> _Recorded data_:
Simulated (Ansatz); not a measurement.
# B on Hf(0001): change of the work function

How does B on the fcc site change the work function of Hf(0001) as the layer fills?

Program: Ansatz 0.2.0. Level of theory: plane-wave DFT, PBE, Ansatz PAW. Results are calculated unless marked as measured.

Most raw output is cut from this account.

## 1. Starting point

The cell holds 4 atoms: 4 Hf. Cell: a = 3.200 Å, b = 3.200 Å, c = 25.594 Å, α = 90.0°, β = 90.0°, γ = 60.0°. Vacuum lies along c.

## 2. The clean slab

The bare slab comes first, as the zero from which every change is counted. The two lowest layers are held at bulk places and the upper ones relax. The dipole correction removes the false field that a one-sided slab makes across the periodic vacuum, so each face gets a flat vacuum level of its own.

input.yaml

> _Required action_:
Reproduce exactly the lines that run from the start of the records to the line with "Most raw output is cut from this account.", both included.

> _Exercise answer_:
Simulated (Ansatz); not a measurement.
# B on Hf(0001): change of the work function

How does B on the fcc site change the work function of Hf(0001) as the layer fills?

Program: Ansatz 0.2.0. Level of theory: plane-wave DFT, PBE, Ansatz PAW. Results are calculated unless marked as measured.

Most raw output is cut from this account.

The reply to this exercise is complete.